BEGIN Dataset records

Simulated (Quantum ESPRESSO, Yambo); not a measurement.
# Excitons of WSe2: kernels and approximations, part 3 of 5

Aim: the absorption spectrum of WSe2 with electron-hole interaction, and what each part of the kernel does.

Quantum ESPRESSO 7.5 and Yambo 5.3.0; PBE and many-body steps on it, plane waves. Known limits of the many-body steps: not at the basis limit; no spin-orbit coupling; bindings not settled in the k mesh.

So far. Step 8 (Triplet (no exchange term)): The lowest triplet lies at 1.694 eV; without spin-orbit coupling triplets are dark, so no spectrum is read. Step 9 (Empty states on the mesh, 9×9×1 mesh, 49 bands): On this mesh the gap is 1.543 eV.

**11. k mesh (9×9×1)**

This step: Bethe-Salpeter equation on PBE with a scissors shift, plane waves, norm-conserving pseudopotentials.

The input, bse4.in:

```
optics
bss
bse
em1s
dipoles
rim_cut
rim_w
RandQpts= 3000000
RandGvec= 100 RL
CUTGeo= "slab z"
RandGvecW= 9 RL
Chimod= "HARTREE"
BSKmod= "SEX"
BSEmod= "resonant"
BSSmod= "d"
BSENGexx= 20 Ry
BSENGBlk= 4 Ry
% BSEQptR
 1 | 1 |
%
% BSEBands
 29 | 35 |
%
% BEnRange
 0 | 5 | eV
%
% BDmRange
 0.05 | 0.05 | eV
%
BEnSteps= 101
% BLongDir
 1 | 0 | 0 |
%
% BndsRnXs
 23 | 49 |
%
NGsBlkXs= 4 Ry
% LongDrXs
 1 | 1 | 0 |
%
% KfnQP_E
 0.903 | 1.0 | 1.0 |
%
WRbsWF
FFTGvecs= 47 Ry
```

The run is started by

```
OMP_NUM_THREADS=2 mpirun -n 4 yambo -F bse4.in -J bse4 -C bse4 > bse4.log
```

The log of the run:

END Dataset records

• _Work request_: Copy only the entries from the first line to the line with "Aim: the absorption", each exactly as it appears.

• _Exercise response_:
Simulated (Quantum ESPRESSO, Yambo); not a measurement.
# Excitons of WSe2: kernels and approximations, part 3 of 5

Aim: the absorption spectrum of WSe2 with electron-hole interaction, and what each part of the kernel does.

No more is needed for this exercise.